## [Task item]
What is needed is an exact copy of the lines in the listing below, from the one with "Functional | PBEsol |" up to and including the one with "Potentials or basis: VASP", with no other lines.

## [Available data]
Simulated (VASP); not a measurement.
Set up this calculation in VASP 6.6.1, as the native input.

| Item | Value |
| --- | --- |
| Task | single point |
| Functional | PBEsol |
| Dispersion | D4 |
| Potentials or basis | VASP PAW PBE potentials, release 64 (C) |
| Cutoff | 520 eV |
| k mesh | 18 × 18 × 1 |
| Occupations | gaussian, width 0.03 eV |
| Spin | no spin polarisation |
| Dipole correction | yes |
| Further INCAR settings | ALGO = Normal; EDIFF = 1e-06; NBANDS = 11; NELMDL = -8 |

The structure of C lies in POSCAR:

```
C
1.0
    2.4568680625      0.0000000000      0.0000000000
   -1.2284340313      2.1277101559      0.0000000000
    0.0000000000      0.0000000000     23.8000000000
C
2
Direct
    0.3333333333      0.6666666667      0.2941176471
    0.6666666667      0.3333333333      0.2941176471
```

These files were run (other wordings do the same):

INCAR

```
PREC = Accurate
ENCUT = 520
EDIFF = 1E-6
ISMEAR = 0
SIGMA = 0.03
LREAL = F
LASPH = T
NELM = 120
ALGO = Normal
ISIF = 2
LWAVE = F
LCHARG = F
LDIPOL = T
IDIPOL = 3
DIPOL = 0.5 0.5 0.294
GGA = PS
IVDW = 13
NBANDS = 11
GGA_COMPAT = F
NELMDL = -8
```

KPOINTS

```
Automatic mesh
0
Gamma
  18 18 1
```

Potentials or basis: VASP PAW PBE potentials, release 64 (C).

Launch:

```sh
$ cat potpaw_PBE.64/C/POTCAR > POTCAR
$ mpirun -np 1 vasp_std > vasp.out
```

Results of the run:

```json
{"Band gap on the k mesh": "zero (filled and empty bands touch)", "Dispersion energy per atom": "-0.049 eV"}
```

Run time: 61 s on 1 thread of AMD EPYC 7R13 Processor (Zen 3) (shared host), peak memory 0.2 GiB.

## [Task result]
| Functional | PBEsol |
| Dispersion | D4 |
| Potentials or basis | VASP PAW PBE potentials, release 64 (C) |
| Cutoff | 520 eV |
| k mesh | 18 × 18 × 1 |
| Occupations | gaussian, width 0.03 eV |
| Spin | no spin polarisation |
| Dipole correction | yes |
| Further INCAR settings | ALGO = Normal; EDIFF = 1e-06; NBANDS = 11; NELMDL = -8 |

The structure of C lies in POSCAR:

```
C
1.0
    2.4568680625      0.0000000000      0.0000000000
   -1.2284340313      2.1277101559      0.0000000000
    0.0000000000      0.0000000000     23.8000000000
C
2
Direct
    0.3333333333      0.6666666667      0.2941176471
    0.6666666667      0.3333333333      0.2941176471
```

These files were run (other wordings do the same):

INCAR

```
PREC = Accurate
ENCUT = 520
EDIFF = 1E-6
ISMEAR = 0
SIGMA = 0.03
LREAL = F
LASPH = T
NELM = 120
ALGO = Normal
ISIF = 2
LWAVE = F
LCHARG = F
LDIPOL = T
IDIPOL = 3
DIPOL = 0.5 0.5 0.294
GGA = PS
IVDW = 13
NBANDS = 11
GGA_COMPAT = F
NELMDL = -8
```

KPOINTS

```
Automatic mesh
0
Gamma
  18 18 1
```

Potentials or basis: VASP PAW PBE potentials, release 64 (C).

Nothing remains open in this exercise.